Data section:
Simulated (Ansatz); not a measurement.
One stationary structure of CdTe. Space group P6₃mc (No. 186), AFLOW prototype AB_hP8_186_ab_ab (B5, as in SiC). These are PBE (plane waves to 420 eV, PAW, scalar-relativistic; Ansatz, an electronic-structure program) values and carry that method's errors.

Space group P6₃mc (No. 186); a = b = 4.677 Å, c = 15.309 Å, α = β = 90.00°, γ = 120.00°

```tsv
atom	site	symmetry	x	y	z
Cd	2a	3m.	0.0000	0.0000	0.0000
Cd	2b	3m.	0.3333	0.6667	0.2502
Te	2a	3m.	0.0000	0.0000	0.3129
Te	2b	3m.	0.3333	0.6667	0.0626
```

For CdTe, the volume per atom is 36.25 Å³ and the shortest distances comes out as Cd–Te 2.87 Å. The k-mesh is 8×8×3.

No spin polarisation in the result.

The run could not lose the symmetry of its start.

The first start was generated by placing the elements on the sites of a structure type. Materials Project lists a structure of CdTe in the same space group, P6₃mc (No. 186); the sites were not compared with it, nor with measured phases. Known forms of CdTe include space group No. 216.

Action item: Reprint the data above from the opening line to the line holding "For CdTe, the", inclusive, and nothing else.

Solution:
Simulated (Ansatz); not a measurement.
One stationary structure of CdTe. Space group P6₃mc (No. 186), AFLOW prototype AB_hP8_186_ab_ab (B5, as in SiC). These are PBE (plane waves to 420 eV, PAW, scalar-relativistic; Ansatz, an electronic-structure program) values and carry that method's errors.

Space group P6₃mc (No. 186); a = b = 4.677 Å, c = 15.309 Å, α = β = 90.00°, γ = 120.00°

```tsv
atom	site	symmetry	x	y	z
Cd	2a	3m.	0.0000	0.0000	0.0000
Cd	2b	3m.	0.3333	0.6667	0.2502
Te	2a	3m.	0.0000	0.0000	0.3129
Te	2b	3m.	0.3333	0.6667	0.0626
```

For CdTe, the volume per atom is 36.25 Å³ and the shortest distances comes out as Cd–Te 2.87 Å. The k-mesh is 8×8×3.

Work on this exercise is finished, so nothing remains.